Each line below should be restated exactly, with nothing dropped.

***
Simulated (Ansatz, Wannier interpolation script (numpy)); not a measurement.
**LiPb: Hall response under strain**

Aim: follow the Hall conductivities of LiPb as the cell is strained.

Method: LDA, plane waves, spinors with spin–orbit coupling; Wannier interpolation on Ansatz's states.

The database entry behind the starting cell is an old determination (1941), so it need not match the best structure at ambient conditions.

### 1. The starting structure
***

**Expected answer:**
Simulated (Ansatz, Wannier interpolation script (numpy)); not a measurement.
**LiPb: Hall response under strain**

Aim: follow the Hall conductivities of LiPb as the cell is strained.

Method: LDA, plane waves, spinors with spin–orbit coupling; Wannier interpolation on Ansatz's states.

The database entry behind the starting cell is an old determination (1941), so it need not match the best structure at ambient conditions.

### 1. The starting structure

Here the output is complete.